▸ **Work task**
What you give must be exactly the lines of the material from the first through the line that contains "- Spin: no spin polarisation", inclusive, and no others.

▸ **Supplied data**
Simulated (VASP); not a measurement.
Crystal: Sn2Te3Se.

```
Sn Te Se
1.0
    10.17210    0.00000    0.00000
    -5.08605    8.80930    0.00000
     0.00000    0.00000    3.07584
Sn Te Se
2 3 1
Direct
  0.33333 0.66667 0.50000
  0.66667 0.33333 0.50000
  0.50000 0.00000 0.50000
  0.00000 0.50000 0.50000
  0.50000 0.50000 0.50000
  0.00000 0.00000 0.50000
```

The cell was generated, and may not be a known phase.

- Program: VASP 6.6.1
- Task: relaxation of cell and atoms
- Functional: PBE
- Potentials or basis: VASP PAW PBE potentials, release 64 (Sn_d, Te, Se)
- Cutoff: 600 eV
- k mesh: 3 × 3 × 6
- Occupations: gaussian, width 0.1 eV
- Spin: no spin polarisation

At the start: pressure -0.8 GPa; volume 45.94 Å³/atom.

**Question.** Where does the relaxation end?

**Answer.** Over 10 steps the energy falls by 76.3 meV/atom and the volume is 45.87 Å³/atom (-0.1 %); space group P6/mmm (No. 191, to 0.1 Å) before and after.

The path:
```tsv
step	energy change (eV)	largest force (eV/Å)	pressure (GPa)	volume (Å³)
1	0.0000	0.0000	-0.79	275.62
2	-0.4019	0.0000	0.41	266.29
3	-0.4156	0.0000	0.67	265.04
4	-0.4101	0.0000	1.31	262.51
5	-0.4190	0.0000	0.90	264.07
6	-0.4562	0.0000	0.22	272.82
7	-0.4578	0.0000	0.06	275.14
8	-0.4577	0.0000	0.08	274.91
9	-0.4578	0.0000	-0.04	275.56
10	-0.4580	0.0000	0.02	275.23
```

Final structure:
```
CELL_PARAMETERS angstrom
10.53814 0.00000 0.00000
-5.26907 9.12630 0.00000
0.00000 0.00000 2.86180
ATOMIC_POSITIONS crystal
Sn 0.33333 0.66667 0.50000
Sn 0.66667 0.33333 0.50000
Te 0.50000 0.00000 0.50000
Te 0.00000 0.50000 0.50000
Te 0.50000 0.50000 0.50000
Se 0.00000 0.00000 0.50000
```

▸ **Exercise response**
Simulated (VASP); not a measurement.
Crystal: Sn2Te3Se.

```
Sn Te Se
1.0
    10.17210    0.00000    0.00000
    -5.08605    8.80930    0.00000
     0.00000    0.00000    3.07584
Sn Te Se
2 3 1
Direct
  0.33333 0.66667 0.50000
  0.66667 0.33333 0.50000
  0.50000 0.00000 0.50000
  0.00000 0.50000 0.50000
  0.50000 0.50000 0.50000
  0.00000 0.00000 0.50000
```

The cell was generated, and may not be a known phase.

- Program: VASP 6.6.1
- Task: relaxation of cell and atoms
- Functional: PBE
- Potentials or basis: VASP PAW PBE potentials, release 64 (Sn_d, Te, Se)
- Cutoff: 600 eV
- k mesh: 3 × 3 × 6
- Occupations: gaussian, width 0.1 eV
- Spin: no spin polarisation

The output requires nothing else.